_ _ _ _ _ _ _

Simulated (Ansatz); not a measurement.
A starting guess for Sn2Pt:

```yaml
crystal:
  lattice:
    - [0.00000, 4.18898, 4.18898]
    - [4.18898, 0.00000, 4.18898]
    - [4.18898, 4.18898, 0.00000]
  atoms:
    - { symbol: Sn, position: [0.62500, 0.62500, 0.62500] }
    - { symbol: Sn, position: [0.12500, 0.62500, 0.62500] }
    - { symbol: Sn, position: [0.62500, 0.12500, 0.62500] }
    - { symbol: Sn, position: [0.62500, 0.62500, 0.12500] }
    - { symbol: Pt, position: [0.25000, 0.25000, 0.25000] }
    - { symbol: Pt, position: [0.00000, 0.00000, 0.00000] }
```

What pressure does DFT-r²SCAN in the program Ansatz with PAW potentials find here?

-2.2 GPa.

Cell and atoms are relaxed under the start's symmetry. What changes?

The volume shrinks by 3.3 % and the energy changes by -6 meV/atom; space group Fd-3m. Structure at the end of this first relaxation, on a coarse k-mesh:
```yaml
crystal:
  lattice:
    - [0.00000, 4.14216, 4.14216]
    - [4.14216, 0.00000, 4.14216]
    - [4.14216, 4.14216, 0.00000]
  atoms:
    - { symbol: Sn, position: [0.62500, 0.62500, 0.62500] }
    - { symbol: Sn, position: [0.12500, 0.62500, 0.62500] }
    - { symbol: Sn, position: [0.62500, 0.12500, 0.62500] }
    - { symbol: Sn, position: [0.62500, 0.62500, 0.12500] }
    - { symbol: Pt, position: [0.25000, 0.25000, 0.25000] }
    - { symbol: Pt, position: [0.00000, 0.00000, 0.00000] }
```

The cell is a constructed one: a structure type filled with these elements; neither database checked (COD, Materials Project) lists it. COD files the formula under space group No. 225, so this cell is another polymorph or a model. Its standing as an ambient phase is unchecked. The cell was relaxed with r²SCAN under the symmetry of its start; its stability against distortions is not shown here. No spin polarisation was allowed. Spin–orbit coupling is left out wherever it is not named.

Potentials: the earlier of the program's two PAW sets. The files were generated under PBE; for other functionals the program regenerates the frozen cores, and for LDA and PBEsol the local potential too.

_ _ _ _ _ _ _

Retype every line up to and including the one that contains "Cell and atoms", beginning at the first line of the records, with no edits.

Simulated (Ansatz); not a measurement.
A starting guess for Sn2Pt:

```yaml
crystal:
  lattice:
    - [0.00000, 4.18898, 4.18898]
    - [4.18898, 0.00000, 4.18898]
    - [4.18898, 4.18898, 0.00000]
  atoms:
    - { symbol: Sn, position: [0.62500, 0.62500, 0.62500] }
    - { symbol: Sn, position: [0.12500, 0.62500, 0.62500] }
    - { symbol: Sn, position: [0.62500, 0.12500, 0.62500] }
    - { symbol: Sn, position: [0.62500, 0.62500, 0.12500] }
    - { symbol: Pt, position: [0.25000, 0.25000, 0.25000] }
    - { symbol: Pt, position: [0.00000, 0.00000, 0.00000] }
```

What pressure does DFT-r²SCAN in the program Ansatz with PAW potentials find here?

-2.2 GPa.

Cell and atoms are relaxed under the start's symmetry. What changes?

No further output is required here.